###
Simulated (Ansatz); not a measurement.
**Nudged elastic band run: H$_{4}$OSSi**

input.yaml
###

Work order: Every record above must appear again in the answer, unchanged.

Response area:
Simulated (Ansatz); not a measurement.
**Nudged elastic band run: H$_{4}$OSSi**

input.yaml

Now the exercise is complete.